● **Assignment**: Starting from the first line below, copy the whole listing exactly.

● **Supplied records**:
━━━━━━━━━━
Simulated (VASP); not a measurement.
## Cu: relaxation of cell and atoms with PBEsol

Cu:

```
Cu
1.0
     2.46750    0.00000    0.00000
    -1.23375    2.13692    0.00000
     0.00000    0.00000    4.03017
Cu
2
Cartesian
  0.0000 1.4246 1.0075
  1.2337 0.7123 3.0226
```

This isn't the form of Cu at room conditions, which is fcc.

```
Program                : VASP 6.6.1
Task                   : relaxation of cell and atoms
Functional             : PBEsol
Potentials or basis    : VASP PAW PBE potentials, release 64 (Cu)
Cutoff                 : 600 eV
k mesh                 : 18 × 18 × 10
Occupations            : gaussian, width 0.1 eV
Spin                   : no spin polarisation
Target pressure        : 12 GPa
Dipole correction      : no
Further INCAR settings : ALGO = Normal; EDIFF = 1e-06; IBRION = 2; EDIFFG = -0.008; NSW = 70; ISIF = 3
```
━━━━━━━━━━

● **Task solution**:
Simulated (VASP); not a measurement.
## Cu: relaxation of cell and atoms with PBEsol

Cu:

```
Cu
1.0
     2.46750    0.00000    0.00000
    -1.23375    2.13692    0.00000
     0.00000    0.00000    4.03017
Cu
2
Cartesian
  0.0000 1.4246 1.0075
  1.2337 0.7123 3.0226
```

This isn't the form of Cu at room conditions, which is fcc.

```
Program                : VASP 6.6.1
Task                   : relaxation of cell and atoms
Functional             : PBEsol
Potentials or basis    : VASP PAW PBE potentials, release 64 (Cu)
Cutoff                 : 600 eV
k mesh                 : 18 × 18 × 10
Occupations            : gaussian, width 0.1 eV
Spin                   : no spin polarisation
Target pressure        : 12 GPa
Dipole correction      : no
Further INCAR settings : ALGO = Normal; EDIFF = 1e-06; IBRION = 2; EDIFFG = -0.008; NSW = 70; ISIF = 3
```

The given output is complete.